BEGIN

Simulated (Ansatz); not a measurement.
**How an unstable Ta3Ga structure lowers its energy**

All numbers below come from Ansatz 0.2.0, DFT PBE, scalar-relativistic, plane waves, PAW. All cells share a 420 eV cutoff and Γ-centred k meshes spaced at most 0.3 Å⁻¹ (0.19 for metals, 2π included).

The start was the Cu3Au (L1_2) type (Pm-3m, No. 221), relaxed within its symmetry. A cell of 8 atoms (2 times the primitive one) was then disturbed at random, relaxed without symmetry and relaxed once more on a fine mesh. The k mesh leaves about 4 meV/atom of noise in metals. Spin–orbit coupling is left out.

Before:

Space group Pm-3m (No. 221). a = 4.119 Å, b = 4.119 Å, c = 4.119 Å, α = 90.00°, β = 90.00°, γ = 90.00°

END

### Assignment
Write out the records once more, precisely as they stand.

### Exercise answer
Simulated (Ansatz); not a measurement.
**How an unstable Ta3Ga structure lowers its energy**

All numbers below come from Ansatz 0.2.0, DFT PBE, scalar-relativistic, plane waves, PAW. All cells share a 420 eV cutoff and Γ-centred k meshes spaced at most 0.3 Å⁻¹ (0.19 for metals, 2π included).

The start was the Cu3Au (L1_2) type (Pm-3m, No. 221), relaxed within its symmetry. A cell of 8 atoms (2 times the primitive one) was then disturbed at random, relaxed without symmetry and relaxed once more on a fine mesh. The k mesh leaves about 4 meV/atom of noise in metals. Spin–orbit coupling is left out.

Before:

Space group Pm-3m (No. 221). a = 4.119 Å, b = 4.119 Å, c = 4.119 Å, α = 90.00°, β = 90.00°, γ = 90.00°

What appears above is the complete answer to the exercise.